------------------------
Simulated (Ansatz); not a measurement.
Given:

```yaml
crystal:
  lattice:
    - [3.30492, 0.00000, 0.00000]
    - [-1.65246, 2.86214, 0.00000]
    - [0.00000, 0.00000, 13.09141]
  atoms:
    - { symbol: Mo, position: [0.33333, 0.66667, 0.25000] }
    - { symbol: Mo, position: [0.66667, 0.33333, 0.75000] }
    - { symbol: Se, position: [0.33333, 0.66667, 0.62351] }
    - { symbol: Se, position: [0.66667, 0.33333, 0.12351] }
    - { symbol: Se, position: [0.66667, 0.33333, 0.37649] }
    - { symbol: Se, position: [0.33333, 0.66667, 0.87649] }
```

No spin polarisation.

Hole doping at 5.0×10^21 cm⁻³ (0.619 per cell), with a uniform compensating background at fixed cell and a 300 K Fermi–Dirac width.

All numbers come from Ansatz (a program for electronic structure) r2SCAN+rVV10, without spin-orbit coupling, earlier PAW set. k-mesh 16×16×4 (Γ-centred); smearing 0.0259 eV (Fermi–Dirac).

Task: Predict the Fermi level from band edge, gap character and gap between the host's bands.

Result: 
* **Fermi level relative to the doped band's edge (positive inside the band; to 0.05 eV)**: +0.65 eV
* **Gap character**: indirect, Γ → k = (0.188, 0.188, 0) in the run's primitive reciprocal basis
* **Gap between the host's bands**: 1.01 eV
------------------------

### Assigned task
Each line from the top of the listing down to and including the one containing "All numbers come" should be transcribed exactly; nothing else is to be output.

### Your solution
Simulated (Ansatz); not a measurement.
Given:

```yaml
crystal:
  lattice:
    - [3.30492, 0.00000, 0.00000]
    - [-1.65246, 2.86214, 0.00000]
    - [0.00000, 0.00000, 13.09141]
  atoms:
    - { symbol: Mo, position: [0.33333, 0.66667, 0.25000] }
    - { symbol: Mo, position: [0.66667, 0.33333, 0.75000] }
    - { symbol: Se, position: [0.33333, 0.66667, 0.62351] }
    - { symbol: Se, position: [0.66667, 0.33333, 0.12351] }
    - { symbol: Se, position: [0.66667, 0.33333, 0.37649] }
    - { symbol: Se, position: [0.33333, 0.66667, 0.87649] }
```

No spin polarisation.

Hole doping at 5.0×10^21 cm⁻³ (0.619 per cell), with a uniform compensating background at fixed cell and a 300 K Fermi–Dirac width.

All numbers come from Ansatz (a program for electronic structure) r2SCAN+rVV10, without spin-orbit coupling, earlier PAW set. k-mesh 16×16×4 (Γ-centred); smearing 0.0259 eV (Fermi–Dirac).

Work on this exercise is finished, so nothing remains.